### [TASK ITEM]
Each record in the listing below is to be duplicated exactly.

++++
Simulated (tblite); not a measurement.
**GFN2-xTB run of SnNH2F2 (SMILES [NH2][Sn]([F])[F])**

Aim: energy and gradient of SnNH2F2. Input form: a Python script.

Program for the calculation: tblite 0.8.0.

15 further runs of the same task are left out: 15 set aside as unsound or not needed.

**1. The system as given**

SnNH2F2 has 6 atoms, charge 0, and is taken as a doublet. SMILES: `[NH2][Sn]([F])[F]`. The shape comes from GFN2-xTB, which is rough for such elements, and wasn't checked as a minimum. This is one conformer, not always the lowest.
++++

### [RESPONSE AREA]
Simulated (tblite); not a measurement.
**GFN2-xTB run of SnNH2F2 (SMILES [NH2][Sn]([F])[F])**

Aim: energy and gradient of SnNH2F2. Input form: a Python script.

Program for the calculation: tblite 0.8.0.

15 further runs of the same task are left out: 15 set aside as unsound or not needed.

**1. The system as given**

SnNH2F2 has 6 atoms, charge 0, and is taken as a doublet. SMILES: `[NH2][Sn]([F])[F]`. The shape comes from GFN2-xTB, which is rough for such elements, and wasn't checked as a minimum. This is one conformer, not always the lowest.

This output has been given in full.